Record set:
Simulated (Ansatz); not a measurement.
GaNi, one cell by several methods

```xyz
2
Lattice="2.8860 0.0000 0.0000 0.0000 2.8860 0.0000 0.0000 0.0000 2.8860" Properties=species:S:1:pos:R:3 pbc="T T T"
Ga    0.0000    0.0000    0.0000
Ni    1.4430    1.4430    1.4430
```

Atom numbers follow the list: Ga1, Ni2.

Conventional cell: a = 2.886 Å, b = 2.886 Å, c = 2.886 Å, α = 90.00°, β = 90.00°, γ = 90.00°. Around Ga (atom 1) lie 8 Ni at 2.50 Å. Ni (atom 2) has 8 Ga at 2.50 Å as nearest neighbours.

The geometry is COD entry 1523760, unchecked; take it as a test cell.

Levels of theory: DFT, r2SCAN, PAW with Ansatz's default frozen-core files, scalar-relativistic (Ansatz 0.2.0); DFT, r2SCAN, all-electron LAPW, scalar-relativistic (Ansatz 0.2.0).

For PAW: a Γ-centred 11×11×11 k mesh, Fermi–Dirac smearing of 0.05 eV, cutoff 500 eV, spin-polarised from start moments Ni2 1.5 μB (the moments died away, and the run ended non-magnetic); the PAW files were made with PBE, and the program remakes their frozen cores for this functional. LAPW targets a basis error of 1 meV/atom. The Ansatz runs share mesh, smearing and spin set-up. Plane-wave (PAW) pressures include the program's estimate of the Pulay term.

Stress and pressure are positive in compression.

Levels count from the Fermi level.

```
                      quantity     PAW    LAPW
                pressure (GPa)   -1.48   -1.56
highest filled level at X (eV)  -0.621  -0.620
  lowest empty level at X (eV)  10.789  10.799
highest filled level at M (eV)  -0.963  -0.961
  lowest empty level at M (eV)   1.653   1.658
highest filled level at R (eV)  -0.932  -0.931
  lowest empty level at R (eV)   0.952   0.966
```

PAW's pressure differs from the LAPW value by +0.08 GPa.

Exercise:
Copy out the data above word for word, starting at its first line and ending with the line that contains "Atom numbers follow the list: Ga1, Ni2.".

Answer space:
Simulated (Ansatz); not a measurement.
GaNi, one cell by several methods

```xyz
2
Lattice="2.8860 0.0000 0.0000 0.0000 2.8860 0.0000 0.0000 0.0000 2.8860" Properties=species:S:1:pos:R:3 pbc="T T T"
Ga    0.0000    0.0000    0.0000
Ni    1.4430    1.4430    1.4430
```

Atom numbers follow the list: Ga1, Ni2.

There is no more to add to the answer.